Data section Start Marker

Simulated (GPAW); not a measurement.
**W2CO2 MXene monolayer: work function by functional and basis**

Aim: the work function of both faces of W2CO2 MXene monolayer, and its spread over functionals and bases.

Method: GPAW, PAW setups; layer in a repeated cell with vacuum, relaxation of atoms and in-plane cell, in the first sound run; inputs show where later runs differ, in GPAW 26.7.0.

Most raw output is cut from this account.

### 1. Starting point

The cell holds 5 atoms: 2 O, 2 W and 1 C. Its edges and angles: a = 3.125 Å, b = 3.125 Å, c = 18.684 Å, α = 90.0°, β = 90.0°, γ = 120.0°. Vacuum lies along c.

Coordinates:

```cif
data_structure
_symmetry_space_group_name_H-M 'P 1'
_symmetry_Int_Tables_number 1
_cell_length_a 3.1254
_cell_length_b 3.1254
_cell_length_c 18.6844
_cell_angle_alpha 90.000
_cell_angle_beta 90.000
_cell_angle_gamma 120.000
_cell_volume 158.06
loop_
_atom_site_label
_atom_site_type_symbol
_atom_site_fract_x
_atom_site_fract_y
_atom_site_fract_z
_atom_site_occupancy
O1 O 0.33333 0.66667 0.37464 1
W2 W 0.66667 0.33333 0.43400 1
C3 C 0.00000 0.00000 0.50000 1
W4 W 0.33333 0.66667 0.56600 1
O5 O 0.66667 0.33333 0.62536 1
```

Data section End Marker

Task item
Everything in the material above needs to be transcribed exactly.

Your solution
Simulated (GPAW); not a measurement.
**W2CO2 MXene monolayer: work function by functional and basis**

Aim: the work function of both faces of W2CO2 MXene monolayer, and its spread over functionals and bases.

Method: GPAW, PAW setups; layer in a repeated cell with vacuum, relaxation of atoms and in-plane cell, in the first sound run; inputs show where later runs differ, in GPAW 26.7.0.

Most raw output is cut from this account.

### 1. Starting point

The cell holds 5 atoms: 2 O, 2 W and 1 C. Its edges and angles: a = 3.125 Å, b = 3.125 Å, c = 18.684 Å, α = 90.0°, β = 90.0°, γ = 120.0°. Vacuum lies along c.

Coordinates:

```cif
data_structure
_symmetry_space_group_name_H-M 'P 1'
_symmetry_Int_Tables_number 1
_cell_length_a 3.1254
_cell_length_b 3.1254
_cell_length_c 18.6844
_cell_angle_alpha 90.000
_cell_angle_beta 90.000
_cell_angle_gamma 120.000
_cell_volume 158.06
loop_
_atom_site_label
_atom_site_type_symbol
_atom_site_fract_x
_atom_site_fract_y
_atom_site_fract_z
_atom_site_occupancy
O1 O 0.33333 0.66667 0.37464 1
W2 W 0.66667 0.33333 0.43400 1
C3 C 0.00000 0.00000 0.50000 1
W4 W 0.33333 0.66667 0.56600 1
O5 O 0.66667 0.33333 0.62536 1
```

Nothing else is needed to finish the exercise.